Excerpted data =
########
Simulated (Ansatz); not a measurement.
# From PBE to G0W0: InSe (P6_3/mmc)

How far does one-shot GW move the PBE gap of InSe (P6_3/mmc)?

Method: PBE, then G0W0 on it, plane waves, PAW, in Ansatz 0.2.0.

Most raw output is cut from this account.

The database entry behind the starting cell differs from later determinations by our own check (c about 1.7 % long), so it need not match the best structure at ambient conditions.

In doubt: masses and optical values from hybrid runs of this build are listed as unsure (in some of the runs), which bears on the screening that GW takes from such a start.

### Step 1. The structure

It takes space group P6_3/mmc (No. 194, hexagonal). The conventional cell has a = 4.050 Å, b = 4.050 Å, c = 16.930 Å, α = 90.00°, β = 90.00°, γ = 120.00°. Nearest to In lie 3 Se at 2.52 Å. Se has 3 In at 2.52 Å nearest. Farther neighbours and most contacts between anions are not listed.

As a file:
########

Exercise = Could you return, word for word, only the lines running from the first line of the material above to the line that contains "It takes space", inclusive?

Response =
Simulated (Ansatz); not a measurement.
# From PBE to G0W0: InSe (P6_3/mmc)

How far does one-shot GW move the PBE gap of InSe (P6_3/mmc)?

Method: PBE, then G0W0 on it, plane waves, PAW, in Ansatz 0.2.0.

Most raw output is cut from this account.

The database entry behind the starting cell differs from later determinations by our own check (c about 1.7 % long), so it need not match the best structure at ambient conditions.

In doubt: masses and optical values from hybrid runs of this build are listed as unsure (in some of the runs), which bears on the screening that GW takes from such a start.

### Step 1. The structure

It takes space group P6_3/mmc (No. 194, hexagonal). The conventional cell has a = 4.050 Å, b = 4.050 Å, c = 16.930 Å, α = 90.00°, β = 90.00°, γ = 120.00°. Nearest to In lie 3 Se at 2.52 Å. Se has 3 In at 2.52 Å nearest. Farther neighbours and most contacts between anions are not listed.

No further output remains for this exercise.